■ EXERCISE
The stretch wanted below opens at the line containing "Write the native" and closes at the line containing "Caveat: the run has no spin polarisation.". Please return it exactly, with no other lines.

EXCERPTED DATA section start

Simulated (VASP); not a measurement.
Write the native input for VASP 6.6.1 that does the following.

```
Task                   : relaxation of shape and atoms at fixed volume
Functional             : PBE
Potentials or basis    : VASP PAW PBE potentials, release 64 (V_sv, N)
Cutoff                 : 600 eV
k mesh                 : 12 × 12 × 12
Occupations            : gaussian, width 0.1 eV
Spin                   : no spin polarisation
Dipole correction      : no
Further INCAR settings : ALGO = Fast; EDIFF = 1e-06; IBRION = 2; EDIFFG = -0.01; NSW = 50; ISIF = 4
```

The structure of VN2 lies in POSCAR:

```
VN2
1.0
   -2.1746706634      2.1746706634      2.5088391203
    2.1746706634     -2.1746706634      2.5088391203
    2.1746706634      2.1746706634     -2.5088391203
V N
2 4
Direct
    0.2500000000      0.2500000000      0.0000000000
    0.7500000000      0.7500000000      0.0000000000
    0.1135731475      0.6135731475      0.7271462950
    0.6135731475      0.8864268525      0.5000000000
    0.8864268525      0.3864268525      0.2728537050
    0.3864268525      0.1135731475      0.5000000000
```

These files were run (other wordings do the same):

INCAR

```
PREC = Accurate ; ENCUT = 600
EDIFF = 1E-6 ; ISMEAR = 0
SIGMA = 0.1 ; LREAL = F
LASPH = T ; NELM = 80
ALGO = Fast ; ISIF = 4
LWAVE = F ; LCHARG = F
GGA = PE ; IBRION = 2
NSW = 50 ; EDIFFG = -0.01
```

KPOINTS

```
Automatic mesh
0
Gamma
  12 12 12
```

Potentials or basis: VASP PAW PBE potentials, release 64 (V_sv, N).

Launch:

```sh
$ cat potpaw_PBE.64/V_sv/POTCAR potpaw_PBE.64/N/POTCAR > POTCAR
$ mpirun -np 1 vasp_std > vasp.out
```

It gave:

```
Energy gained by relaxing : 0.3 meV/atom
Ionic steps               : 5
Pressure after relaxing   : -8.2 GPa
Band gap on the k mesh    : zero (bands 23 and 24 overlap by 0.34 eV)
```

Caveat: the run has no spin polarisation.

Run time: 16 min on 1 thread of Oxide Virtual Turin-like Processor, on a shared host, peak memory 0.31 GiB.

EXCERPTED DATA section end

■ TASK RESPONSE
Write the native input for VASP 6.6.1 that does the following.

```
Task                   : relaxation of shape and atoms at fixed volume
Functional             : PBE
Potentials or basis    : VASP PAW PBE potentials, release 64 (V_sv, N)
Cutoff                 : 600 eV
k mesh                 : 12 × 12 × 12
Occupations            : gaussian, width 0.1 eV
Spin                   : no spin polarisation
Dipole correction      : no
Further INCAR settings : ALGO = Fast; EDIFF = 1e-06; IBRION = 2; EDIFFG = -0.01; NSW = 50; ISIF = 4
```

The structure of VN2 lies in POSCAR:

```
VN2
1.0
   -2.1746706634      2.1746706634      2.5088391203
    2.1746706634     -2.1746706634      2.5088391203
    2.1746706634      2.1746706634     -2.5088391203
V N
2 4
Direct
    0.2500000000      0.2500000000      0.0000000000
    0.7500000000      0.7500000000      0.0000000000
    0.1135731475      0.6135731475      0.7271462950
    0.6135731475      0.8864268525      0.5000000000
    0.8864268525      0.3864268525      0.2728537050
    0.3864268525      0.1135731475      0.5000000000
```

These files were run (other wordings do the same):

INCAR

```
PREC = Accurate ; ENCUT = 600
EDIFF = 1E-6 ; ISMEAR = 0
SIGMA = 0.1 ; LREAL = F
LASPH = T ; NELM = 80
ALGO = Fast ; ISIF = 4
LWAVE = F ; LCHARG = F
GGA = PE ; IBRION = 2
NSW = 50 ; EDIFFG = -0.01
```

KPOINTS

```
Automatic mesh
0
Gamma
  12 12 12
```

Potentials or basis: VASP PAW PBE potentials, release 64 (V_sv, N).

Launch:

```sh
$ cat potpaw_PBE.64/V_sv/POTCAR potpaw_PBE.64/N/POTCAR > POTCAR
$ mpirun -np 1 vasp_std > vasp.out
```

It gave:

```
Energy gained by relaxing : 0.3 meV/atom
Ionic steps               : 5
Pressure after relaxing   : -8.2 GPa
Band gap on the k mesh    : zero (bands 23 and 24 overlap by 0.34 eV)
```

Caveat: the run has no spin polarisation.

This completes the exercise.